Record set —
^^^^^^^^
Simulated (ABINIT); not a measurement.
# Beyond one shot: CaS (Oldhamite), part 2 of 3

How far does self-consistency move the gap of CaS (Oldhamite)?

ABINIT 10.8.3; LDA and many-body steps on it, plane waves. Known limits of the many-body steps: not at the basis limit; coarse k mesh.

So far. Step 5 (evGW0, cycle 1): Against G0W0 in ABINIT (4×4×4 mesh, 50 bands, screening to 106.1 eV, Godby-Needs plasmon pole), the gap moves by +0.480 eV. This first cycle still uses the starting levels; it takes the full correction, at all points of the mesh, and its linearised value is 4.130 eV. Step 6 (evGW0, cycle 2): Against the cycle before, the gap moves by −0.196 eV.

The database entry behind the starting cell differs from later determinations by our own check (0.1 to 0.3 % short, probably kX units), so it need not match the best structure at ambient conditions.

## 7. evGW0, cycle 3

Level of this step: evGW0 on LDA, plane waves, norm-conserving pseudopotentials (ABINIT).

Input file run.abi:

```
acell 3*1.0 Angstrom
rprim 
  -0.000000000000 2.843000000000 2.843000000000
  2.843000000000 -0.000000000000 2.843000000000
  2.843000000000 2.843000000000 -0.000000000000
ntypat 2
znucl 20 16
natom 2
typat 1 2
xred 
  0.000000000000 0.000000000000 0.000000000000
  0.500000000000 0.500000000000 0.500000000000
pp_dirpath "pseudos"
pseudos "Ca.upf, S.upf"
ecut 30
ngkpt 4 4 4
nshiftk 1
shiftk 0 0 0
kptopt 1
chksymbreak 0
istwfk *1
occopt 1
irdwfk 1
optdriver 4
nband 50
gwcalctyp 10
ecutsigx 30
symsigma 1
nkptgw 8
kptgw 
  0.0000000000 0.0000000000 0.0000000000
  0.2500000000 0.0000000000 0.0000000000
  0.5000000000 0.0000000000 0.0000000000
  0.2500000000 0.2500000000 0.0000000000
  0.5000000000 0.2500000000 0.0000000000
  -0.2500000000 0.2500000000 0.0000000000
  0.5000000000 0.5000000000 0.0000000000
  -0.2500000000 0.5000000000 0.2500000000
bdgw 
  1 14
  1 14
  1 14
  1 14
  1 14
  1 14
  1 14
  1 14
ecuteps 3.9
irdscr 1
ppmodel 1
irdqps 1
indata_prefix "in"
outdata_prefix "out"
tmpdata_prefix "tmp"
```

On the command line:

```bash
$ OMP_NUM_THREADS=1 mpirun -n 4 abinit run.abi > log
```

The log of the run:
^^^^^^^^

Activity —
Repeat each line of the data above, exactly as it appears, from the first through the line that contains "ABINIT 10.8.3; LDA".

Answer area —
Simulated (ABINIT); not a measurement.
# Beyond one shot: CaS (Oldhamite), part 2 of 3

How far does self-consistency move the gap of CaS (Oldhamite)?

ABINIT 10.8.3; LDA and many-body steps on it, plane waves. Known limits of the many-body steps: not at the basis limit; coarse k mesh.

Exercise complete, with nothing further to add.